* SOURCE INFORMATION *
============================================================
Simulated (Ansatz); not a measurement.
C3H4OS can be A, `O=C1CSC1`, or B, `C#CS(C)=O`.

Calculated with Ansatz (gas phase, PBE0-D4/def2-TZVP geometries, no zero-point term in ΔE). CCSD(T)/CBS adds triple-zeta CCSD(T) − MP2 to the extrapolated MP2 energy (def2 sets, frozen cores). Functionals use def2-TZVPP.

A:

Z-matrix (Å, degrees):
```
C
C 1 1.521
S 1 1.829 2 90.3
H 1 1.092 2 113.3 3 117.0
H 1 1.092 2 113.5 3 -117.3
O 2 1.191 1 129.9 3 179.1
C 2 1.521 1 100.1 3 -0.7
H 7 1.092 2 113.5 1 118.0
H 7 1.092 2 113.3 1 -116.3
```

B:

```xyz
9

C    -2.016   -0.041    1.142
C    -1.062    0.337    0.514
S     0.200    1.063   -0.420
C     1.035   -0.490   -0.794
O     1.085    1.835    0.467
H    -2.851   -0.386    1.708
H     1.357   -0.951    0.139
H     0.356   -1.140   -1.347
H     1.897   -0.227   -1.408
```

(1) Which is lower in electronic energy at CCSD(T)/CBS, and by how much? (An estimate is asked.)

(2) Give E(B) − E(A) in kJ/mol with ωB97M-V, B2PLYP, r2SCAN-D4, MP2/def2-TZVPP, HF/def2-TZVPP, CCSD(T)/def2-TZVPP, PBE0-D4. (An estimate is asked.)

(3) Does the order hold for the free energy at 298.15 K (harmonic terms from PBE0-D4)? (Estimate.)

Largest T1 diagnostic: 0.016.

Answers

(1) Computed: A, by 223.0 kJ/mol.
============================================================

* REQUIRED ACTION *
In the answer, the listing above should be restated word for word.

* EXERCISE SOLUTION *
Simulated (Ansatz); not a measurement.
C3H4OS can be A, `O=C1CSC1`, or B, `C#CS(C)=O`.

Calculated with Ansatz (gas phase, PBE0-D4/def2-TZVP geometries, no zero-point term in ΔE). CCSD(T)/CBS adds triple-zeta CCSD(T) − MP2 to the extrapolated MP2 energy (def2 sets, frozen cores). Functionals use def2-TZVPP.

A:

Z-matrix (Å, degrees):
```
C
C 1 1.521
S 1 1.829 2 90.3
H 1 1.092 2 113.3 3 117.0
H 1 1.092 2 113.5 3 -117.3
O 2 1.191 1 129.9 3 179.1
C 2 1.521 1 100.1 3 -0.7
H 7 1.092 2 113.5 1 118.0
H 7 1.092 2 113.3 1 -116.3
```

B:

```xyz
9

C    -2.016   -0.041    1.142
C    -1.062    0.337    0.514
S     0.200    1.063   -0.420
C     1.035   -0.490   -0.794
O     1.085    1.835    0.467
H    -2.851   -0.386    1.708
H     1.357   -0.951    0.139
H     0.356   -1.140   -1.347
H     1.897   -0.227   -1.408
```

(1) Which is lower in electronic energy at CCSD(T)/CBS, and by how much? (An estimate is asked.)

(2) Give E(B) − E(A) in kJ/mol with ωB97M-V, B2PLYP, r2SCAN-D4, MP2/def2-TZVPP, HF/def2-TZVPP, CCSD(T)/def2-TZVPP, PBE0-D4. (An estimate is asked.)

(3) Does the order hold for the free energy at 298.15 K (harmonic terms from PBE0-D4)? (Estimate.)

Largest T1 diagnostic: 0.016.

Answers

(1) Computed: A, by 223.0 kJ/mol.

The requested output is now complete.